*** Begin section ***

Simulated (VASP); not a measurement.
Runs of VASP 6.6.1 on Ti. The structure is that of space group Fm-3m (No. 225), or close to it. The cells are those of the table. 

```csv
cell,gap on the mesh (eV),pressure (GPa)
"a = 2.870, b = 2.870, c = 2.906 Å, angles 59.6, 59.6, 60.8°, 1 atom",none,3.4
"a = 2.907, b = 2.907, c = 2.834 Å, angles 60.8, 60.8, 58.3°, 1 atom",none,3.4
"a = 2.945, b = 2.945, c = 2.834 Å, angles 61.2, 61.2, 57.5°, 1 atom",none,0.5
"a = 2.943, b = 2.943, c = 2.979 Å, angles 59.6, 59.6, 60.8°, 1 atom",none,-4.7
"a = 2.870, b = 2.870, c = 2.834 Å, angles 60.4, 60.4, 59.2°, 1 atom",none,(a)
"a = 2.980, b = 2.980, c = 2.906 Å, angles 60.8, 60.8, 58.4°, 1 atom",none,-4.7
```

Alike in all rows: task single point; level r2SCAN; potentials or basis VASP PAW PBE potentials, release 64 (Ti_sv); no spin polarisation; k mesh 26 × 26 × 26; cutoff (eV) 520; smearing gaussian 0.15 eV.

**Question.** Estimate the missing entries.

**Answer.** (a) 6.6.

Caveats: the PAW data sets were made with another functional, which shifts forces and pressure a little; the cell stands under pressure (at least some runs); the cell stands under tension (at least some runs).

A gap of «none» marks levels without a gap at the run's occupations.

*** End section ***

(WORK ORDER)
Please return the lines above exactly, from the first one down to the line with "Alike in all", and stop after that line.

(ANSWER BOX)
Simulated (VASP); not a measurement.
Runs of VASP 6.6.1 on Ti. The structure is that of space group Fm-3m (No. 225), or close to it. The cells are those of the table. 

```csv
cell,gap on the mesh (eV),pressure (GPa)
"a = 2.870, b = 2.870, c = 2.906 Å, angles 59.6, 59.6, 60.8°, 1 atom",none,3.4
"a = 2.907, b = 2.907, c = 2.834 Å, angles 60.8, 60.8, 58.3°, 1 atom",none,3.4
"a = 2.945, b = 2.945, c = 2.834 Å, angles 61.2, 61.2, 57.5°, 1 atom",none,0.5
"a = 2.943, b = 2.943, c = 2.979 Å, angles 59.6, 59.6, 60.8°, 1 atom",none,-4.7
"a = 2.870, b = 2.870, c = 2.834 Å, angles 60.4, 60.4, 59.2°, 1 atom",none,(a)
"a = 2.980, b = 2.980, c = 2.906 Å, angles 60.8, 60.8, 58.4°, 1 atom",none,-4.7
```

Alike in all rows: task single point; level r2SCAN; potentials or basis VASP PAW PBE potentials, release 64 (Ti_sv); no spin polarisation; k mesh 26 × 26 × 26; cutoff (eV) 520; smearing gaussian 0.15 eV.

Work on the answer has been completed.